Nothing is needed except the lines below that run from the one with "# InSnTe2 (R-3m) in GPAW: settings compared" through the one with "## 1. The crystal as given", repeated exactly.

= Beginning of Section =

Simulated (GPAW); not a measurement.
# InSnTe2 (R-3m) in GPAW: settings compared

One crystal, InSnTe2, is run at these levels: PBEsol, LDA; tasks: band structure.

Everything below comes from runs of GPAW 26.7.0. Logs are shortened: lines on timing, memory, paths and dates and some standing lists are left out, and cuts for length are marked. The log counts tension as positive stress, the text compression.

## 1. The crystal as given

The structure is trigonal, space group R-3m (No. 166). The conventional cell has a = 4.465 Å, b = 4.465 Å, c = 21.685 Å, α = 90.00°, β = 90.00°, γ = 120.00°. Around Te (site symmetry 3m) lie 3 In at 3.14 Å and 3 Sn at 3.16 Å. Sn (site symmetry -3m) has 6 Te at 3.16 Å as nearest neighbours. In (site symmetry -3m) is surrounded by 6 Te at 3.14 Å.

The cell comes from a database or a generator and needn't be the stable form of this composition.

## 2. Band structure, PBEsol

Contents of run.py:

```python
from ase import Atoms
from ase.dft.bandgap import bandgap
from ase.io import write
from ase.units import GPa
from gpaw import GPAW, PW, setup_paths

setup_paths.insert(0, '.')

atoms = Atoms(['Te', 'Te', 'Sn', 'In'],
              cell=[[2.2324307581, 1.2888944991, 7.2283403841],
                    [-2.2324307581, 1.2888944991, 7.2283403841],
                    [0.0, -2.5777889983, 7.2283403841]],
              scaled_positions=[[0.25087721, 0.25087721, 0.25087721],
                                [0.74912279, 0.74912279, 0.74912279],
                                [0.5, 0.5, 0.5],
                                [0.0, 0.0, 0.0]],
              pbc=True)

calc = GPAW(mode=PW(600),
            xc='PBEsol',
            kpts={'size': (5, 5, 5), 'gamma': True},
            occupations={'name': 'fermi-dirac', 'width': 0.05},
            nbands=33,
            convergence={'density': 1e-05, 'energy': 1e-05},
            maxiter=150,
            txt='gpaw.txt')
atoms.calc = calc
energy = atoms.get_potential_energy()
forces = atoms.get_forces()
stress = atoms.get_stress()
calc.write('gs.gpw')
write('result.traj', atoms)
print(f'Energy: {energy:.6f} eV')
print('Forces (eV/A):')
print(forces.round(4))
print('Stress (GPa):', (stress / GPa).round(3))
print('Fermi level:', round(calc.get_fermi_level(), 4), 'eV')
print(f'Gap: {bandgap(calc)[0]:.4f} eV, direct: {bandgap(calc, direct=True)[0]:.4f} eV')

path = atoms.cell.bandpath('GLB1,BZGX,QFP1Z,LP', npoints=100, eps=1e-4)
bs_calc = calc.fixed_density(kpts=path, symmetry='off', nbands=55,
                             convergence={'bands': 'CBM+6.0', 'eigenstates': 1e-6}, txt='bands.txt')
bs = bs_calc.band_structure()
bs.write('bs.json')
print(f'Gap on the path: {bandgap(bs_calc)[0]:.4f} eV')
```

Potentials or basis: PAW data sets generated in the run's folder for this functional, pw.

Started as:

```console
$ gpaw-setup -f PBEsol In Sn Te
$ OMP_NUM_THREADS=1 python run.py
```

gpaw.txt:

= End of Section =

* Task result *
# InSnTe2 (R-3m) in GPAW: settings compared

One crystal, InSnTe2, is run at these levels: PBEsol, LDA; tasks: band structure.

Everything below comes from runs of GPAW 26.7.0. Logs are shortened: lines on timing, memory, paths and dates and some standing lists are left out, and cuts for length are marked. The log counts tension as positive stress, the text compression.

## 1. The crystal as given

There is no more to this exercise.